** Opening Entries supplied block **
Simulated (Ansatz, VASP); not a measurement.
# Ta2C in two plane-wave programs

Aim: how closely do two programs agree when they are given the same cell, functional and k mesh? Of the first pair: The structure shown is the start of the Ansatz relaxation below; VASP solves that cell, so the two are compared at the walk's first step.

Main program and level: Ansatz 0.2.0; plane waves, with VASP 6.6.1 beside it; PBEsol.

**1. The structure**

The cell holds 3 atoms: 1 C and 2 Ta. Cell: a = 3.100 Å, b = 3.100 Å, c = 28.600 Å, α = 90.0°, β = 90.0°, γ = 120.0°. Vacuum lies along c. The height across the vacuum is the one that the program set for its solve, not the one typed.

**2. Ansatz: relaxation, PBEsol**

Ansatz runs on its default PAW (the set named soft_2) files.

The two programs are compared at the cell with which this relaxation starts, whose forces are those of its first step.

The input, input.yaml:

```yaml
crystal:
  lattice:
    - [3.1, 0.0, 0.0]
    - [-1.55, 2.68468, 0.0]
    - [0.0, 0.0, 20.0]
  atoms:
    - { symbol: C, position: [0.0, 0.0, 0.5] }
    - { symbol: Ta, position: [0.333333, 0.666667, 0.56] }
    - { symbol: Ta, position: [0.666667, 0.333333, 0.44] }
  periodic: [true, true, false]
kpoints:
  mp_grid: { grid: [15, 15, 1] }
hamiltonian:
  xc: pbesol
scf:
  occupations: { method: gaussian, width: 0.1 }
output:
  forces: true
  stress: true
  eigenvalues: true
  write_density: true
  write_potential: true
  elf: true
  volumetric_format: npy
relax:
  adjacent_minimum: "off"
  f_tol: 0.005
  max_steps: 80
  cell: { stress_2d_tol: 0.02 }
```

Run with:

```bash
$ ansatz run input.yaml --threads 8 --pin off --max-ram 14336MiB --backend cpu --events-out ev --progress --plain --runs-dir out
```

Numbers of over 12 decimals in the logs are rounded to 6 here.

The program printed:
** Closing Entries supplied block **

■ Work request:
What you output must be the lines from the opening of the material above up to and including the line with "Aim: how closely", reproduced exactly.

■ Task result:
Simulated (Ansatz, VASP); not a measurement.
# Ta2C in two plane-wave programs

Aim: how closely do two programs agree when they are given the same cell, functional and k mesh? Of the first pair: The structure shown is the start of the Ansatz relaxation below; VASP solves that cell, so the two are compared at the walk's first step.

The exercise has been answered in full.